• [MATERIAL PROVIDED]:
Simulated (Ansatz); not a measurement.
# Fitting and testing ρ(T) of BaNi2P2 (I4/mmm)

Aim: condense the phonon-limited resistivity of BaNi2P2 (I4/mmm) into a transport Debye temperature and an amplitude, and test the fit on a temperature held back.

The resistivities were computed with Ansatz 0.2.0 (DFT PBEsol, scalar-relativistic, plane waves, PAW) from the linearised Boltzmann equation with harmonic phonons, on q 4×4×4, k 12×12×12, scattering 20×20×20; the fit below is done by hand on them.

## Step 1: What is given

• [WORK INSTRUCTION]:
The data must be printed verbatim, line by line.

• [EXERCISE RESULT]:
Simulated (Ansatz); not a measurement.
# Fitting and testing ρ(T) of BaNi2P2 (I4/mmm)

Aim: condense the phonon-limited resistivity of BaNi2P2 (I4/mmm) into a transport Debye temperature and an amplitude, and test the fit on a temperature held back.

The resistivities were computed with Ansatz 0.2.0 (DFT PBEsol, scalar-relativistic, plane waves, PAW) from the linearised Boltzmann equation with harmonic phonons, on q 4×4×4, k 12×12×12, scattering 20×20×20; the fit below is done by hand on them.

## Step 1: What is given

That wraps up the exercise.